= Data to examine =
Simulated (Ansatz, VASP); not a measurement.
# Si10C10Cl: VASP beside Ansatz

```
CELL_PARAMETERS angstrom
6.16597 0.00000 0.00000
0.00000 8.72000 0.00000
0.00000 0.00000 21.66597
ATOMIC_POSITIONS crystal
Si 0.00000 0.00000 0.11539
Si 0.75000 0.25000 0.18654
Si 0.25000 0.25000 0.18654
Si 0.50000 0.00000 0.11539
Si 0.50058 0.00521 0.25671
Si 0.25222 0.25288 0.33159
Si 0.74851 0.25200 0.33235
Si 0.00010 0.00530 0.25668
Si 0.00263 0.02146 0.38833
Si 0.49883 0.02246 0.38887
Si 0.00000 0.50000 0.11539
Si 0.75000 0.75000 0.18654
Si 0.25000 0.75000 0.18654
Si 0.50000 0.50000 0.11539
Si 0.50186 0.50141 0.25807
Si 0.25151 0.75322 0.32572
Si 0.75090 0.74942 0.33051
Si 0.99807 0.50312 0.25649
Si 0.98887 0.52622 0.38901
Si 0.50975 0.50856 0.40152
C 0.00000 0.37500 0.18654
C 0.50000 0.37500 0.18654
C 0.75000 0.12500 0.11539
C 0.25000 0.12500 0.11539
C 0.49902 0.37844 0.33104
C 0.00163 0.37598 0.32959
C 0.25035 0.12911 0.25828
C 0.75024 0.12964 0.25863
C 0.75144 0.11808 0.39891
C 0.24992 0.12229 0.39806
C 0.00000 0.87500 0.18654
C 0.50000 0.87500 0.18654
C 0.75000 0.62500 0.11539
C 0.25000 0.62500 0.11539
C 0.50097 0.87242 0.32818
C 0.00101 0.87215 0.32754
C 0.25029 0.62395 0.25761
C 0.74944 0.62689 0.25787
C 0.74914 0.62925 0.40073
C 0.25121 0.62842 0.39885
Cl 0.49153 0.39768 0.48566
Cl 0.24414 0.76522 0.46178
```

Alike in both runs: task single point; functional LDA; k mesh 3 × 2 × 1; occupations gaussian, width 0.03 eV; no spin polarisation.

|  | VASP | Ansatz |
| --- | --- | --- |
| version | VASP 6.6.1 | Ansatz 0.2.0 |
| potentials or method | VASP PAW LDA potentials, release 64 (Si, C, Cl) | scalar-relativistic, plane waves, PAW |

= Work task =
Please give an exact copy of the entries above, from the line with "VASP | Ansatz |" down to the line with "Ansatz 0.2.0 |", inclusive, and nothing else.

= Exercise solution =
|  | VASP | Ansatz |
| --- | --- | --- |
| version | VASP 6.6.1 | Ansatz 0.2.0 |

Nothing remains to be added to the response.